» **Exercise**: Write out the entries again exactly as they are given.

» **Given data**:
++++++++++
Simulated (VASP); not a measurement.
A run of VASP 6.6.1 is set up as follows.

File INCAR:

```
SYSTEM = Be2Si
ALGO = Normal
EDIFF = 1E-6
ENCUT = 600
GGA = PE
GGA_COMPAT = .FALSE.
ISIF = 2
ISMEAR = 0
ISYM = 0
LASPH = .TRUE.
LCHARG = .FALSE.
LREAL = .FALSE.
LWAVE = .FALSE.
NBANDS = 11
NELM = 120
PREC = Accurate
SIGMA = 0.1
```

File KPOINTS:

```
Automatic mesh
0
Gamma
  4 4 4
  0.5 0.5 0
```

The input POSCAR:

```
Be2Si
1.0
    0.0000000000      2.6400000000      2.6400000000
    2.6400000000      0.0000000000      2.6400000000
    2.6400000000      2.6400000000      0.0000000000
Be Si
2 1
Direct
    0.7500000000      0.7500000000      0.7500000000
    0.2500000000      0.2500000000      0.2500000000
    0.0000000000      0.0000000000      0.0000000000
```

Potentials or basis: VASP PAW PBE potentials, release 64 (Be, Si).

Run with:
++++++++++

» **Exercise result**:
Simulated (VASP); not a measurement.
A run of VASP 6.6.1 is set up as follows.

File INCAR:

```
SYSTEM = Be2Si
ALGO = Normal
EDIFF = 1E-6
ENCUT = 600
GGA = PE
GGA_COMPAT = .FALSE.
ISIF = 2
ISMEAR = 0
ISYM = 0
LASPH = .TRUE.
LCHARG = .FALSE.
LREAL = .FALSE.
LWAVE = .FALSE.
NBANDS = 11
NELM = 120
PREC = Accurate
SIGMA = 0.1
```

File KPOINTS:

```
Automatic mesh
0
Gamma
  4 4 4
  0.5 0.5 0
```

The input POSCAR:

```
Be2Si
1.0
    0.0000000000      2.6400000000      2.6400000000
    2.6400000000      0.0000000000      2.6400000000
    2.6400000000      2.6400000000      0.0000000000
Be Si
2 1
Direct
    0.7500000000      0.7500000000      0.7500000000
    0.2500000000      0.2500000000      0.2500000000
    0.0000000000      0.0000000000      0.0000000000
```

Potentials or basis: VASP PAW PBE potentials, release 64 (Be, Si).

Run with:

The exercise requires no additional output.